--- START ---

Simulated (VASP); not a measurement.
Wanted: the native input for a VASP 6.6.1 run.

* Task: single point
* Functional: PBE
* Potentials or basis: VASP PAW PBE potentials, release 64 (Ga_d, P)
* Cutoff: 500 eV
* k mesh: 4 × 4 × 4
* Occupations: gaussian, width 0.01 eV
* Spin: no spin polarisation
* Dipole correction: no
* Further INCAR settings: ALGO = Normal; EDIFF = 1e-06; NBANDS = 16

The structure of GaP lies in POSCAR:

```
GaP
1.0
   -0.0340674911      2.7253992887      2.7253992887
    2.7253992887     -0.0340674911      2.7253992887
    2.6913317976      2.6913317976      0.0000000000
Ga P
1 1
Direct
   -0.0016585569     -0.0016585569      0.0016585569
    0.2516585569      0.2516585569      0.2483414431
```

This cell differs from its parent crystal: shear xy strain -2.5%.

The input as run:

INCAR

--- END ---

▶ Assigned task: Begin at the first line of the records above and restate each line word for word, stopping after the line with "width 0.01 eV".

▶ Task solution:
Simulated (VASP); not a measurement.
Wanted: the native input for a VASP 6.6.1 run.

* Task: single point
* Functional: PBE
* Potentials or basis: VASP PAW PBE potentials, release 64 (Ga_d, P)
* Cutoff: 500 eV
* k mesh: 4 × 4 × 4
* Occupations: gaussian, width 0.01 eV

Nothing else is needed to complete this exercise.